> _Work order_
Among the entries below, only the lines starting at the one with "width 0.01 eV |" and ending at the one with "Caveats: the PAW", both included, are to be printed exactly.

#####

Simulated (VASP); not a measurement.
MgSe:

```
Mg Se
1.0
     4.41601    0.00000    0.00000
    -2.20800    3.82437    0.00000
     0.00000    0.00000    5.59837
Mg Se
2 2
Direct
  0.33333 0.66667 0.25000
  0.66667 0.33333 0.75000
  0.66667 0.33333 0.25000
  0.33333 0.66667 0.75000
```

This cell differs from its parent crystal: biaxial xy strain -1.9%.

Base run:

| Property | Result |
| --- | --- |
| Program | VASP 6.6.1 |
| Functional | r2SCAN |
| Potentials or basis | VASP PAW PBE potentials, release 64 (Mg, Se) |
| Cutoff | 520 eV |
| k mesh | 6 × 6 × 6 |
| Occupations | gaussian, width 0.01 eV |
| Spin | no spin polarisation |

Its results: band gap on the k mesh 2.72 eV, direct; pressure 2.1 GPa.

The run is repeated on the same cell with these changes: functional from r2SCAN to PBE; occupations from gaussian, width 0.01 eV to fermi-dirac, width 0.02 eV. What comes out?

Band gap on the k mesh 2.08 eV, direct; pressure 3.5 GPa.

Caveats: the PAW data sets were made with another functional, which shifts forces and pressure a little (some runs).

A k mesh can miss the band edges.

#####

> _Task result_
| Occupations | gaussian, width 0.01 eV |
| Spin | no spin polarisation |

Its results: band gap on the k mesh 2.72 eV, direct; pressure 2.1 GPa.

The run is repeated on the same cell with these changes: functional from r2SCAN to PBE; occupations from gaussian, width 0.01 eV to fermi-dirac, width 0.02 eV. What comes out?

Band gap on the k mesh 2.08 eV, direct; pressure 3.5 GPa.

Caveats: the PAW data sets were made with another functional, which shifts forces and pressure a little (some runs).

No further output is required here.